### ASSIGNMENT
Reproduce the whole listing that follows, exactly as it stands.

### EXCERPTED RECORDS
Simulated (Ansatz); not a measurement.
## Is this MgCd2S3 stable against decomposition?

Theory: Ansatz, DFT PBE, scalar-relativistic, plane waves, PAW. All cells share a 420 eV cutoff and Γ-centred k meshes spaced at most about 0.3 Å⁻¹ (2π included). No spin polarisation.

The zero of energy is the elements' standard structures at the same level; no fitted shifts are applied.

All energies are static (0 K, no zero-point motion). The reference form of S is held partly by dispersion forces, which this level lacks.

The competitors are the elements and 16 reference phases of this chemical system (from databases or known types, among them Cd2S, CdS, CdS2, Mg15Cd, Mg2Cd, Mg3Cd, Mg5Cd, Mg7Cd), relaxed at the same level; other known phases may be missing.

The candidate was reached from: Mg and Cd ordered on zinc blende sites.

### ANSWER SECTION
Simulated (Ansatz); not a measurement.
## Is this MgCd2S3 stable against decomposition?

Theory: Ansatz, DFT PBE, scalar-relativistic, plane waves, PAW. All cells share a 420 eV cutoff and Γ-centred k meshes spaced at most about 0.3 Å⁻¹ (2π included). No spin polarisation.

The zero of energy is the elements' standard structures at the same level; no fitted shifts are applied.

All energies are static (0 K, no zero-point motion). The reference form of S is held partly by dispersion forces, which this level lacks.

The competitors are the elements and 16 reference phases of this chemical system (from databases or known types, among them Cd2S, CdS, CdS2, Mg15Cd, Mg2Cd, Mg3Cd, Mg5Cd, Mg7Cd), relaxed at the same level; other known phases may be missing.

The candidate was reached from: Mg and Cd ordered on zinc blende sites.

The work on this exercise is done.